ACTION ITEM: Restate the records below word for word, leaving nothing out.

═══ LISTED ENTRIES ═══
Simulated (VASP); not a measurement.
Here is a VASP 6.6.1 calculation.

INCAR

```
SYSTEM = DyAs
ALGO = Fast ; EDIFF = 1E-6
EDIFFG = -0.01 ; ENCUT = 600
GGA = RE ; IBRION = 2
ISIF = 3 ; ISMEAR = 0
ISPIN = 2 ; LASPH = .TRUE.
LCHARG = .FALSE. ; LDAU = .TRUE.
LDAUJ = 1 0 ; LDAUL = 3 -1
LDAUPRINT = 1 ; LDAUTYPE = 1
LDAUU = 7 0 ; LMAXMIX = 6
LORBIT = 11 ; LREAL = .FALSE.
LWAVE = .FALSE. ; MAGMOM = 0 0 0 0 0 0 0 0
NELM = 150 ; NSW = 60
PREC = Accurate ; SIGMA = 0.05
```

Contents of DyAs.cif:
═══

YOUR RESPONSE:
Simulated (VASP); not a measurement.
Here is a VASP 6.6.1 calculation.

INCAR

```
SYSTEM = DyAs
ALGO = Fast ; EDIFF = 1E-6
EDIFFG = -0.01 ; ENCUT = 600
GGA = RE ; IBRION = 2
ISIF = 3 ; ISMEAR = 0
ISPIN = 2 ; LASPH = .TRUE.
LCHARG = .FALSE. ; LDAU = .TRUE.
LDAUJ = 1 0 ; LDAUL = 3 -1
LDAUPRINT = 1 ; LDAUTYPE = 1
LDAUU = 7 0 ; LMAXMIX = 6
LORBIT = 11 ; LREAL = .FALSE.
LWAVE = .FALSE. ; MAGMOM = 0 0 0 0 0 0 0 0
NELM = 150 ; NSW = 60
PREC = Accurate ; SIGMA = 0.05
```

Contents of DyAs.cif:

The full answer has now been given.